### Brief:
Start at the top of the records below and copy them exactly to the end.

======
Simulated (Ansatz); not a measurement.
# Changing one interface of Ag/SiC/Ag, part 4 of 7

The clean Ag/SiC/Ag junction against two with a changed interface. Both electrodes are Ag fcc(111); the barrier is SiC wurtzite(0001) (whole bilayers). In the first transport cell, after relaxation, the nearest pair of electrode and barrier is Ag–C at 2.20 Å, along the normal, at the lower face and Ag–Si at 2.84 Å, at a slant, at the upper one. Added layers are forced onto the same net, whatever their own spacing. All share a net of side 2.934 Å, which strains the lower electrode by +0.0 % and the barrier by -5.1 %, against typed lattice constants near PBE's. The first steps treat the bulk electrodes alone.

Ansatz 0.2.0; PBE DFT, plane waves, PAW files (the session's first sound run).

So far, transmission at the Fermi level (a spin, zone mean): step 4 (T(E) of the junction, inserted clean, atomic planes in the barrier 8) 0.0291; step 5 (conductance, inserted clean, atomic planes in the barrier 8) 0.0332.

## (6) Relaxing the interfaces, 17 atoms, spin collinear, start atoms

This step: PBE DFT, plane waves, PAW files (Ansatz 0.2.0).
======

### Result:
Simulated (Ansatz); not a measurement.
# Changing one interface of Ag/SiC/Ag, part 4 of 7

The clean Ag/SiC/Ag junction against two with a changed interface. Both electrodes are Ag fcc(111); the barrier is SiC wurtzite(0001) (whole bilayers). In the first transport cell, after relaxation, the nearest pair of electrode and barrier is Ag–C at 2.20 Å, along the normal, at the lower face and Ag–Si at 2.84 Å, at a slant, at the upper one. Added layers are forced onto the same net, whatever their own spacing. All share a net of side 2.934 Å, which strains the lower electrode by +0.0 % and the barrier by -5.1 %, against typed lattice constants near PBE's. The first steps treat the bulk electrodes alone.

Ansatz 0.2.0; PBE DFT, plane waves, PAW files (the session's first sound run).

So far, transmission at the Fermi level (a spin, zone mean): step 4 (T(E) of the junction, inserted clean, atomic planes in the barrier 8) 0.0291; step 5 (conductance, inserted clean, atomic planes in the barrier 8) 0.0332.

## (6) Relaxing the interfaces, 17 atoms, spin collinear, start atoms

This step: PBE DFT, plane waves, PAW files (Ansatz 0.2.0).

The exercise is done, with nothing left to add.